[Start of section]

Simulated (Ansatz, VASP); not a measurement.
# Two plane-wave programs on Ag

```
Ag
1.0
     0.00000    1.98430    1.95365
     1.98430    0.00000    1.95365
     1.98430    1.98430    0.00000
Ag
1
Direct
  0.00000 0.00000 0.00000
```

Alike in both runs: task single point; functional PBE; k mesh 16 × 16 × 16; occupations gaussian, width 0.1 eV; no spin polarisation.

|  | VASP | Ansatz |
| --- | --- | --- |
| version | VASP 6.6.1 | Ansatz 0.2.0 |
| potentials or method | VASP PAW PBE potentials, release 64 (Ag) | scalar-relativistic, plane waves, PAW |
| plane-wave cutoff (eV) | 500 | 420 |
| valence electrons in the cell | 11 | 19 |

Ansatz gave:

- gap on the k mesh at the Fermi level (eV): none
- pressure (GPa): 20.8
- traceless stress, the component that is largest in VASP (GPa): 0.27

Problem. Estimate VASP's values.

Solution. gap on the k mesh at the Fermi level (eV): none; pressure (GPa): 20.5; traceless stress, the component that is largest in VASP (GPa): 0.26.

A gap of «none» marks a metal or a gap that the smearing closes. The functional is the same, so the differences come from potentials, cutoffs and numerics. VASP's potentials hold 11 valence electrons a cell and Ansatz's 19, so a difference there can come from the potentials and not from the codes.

[End of section]

> [BRIEF] Each line in the entries above, starting at the line with "500 | 420 |" and ending at the line with "Solution. gap on", is to be printed exactly, and only those lines.

> [ANSWER BOX]
| plane-wave cutoff (eV) | 500 | 420 |
| valence electrons in the cell | 11 | 19 |

Ansatz gave:

- gap on the k mesh at the Fermi level (eV): none
- pressure (GPa): 20.8
- traceless stress, the component that is largest in VASP (GPa): 0.27

Problem. Estimate VASP's values.

Solution. gap on the k mesh at the Fermi level (eV): none; pressure (GPa): 20.5; traceless stress, the component that is largest in VASP (GPa): 0.26.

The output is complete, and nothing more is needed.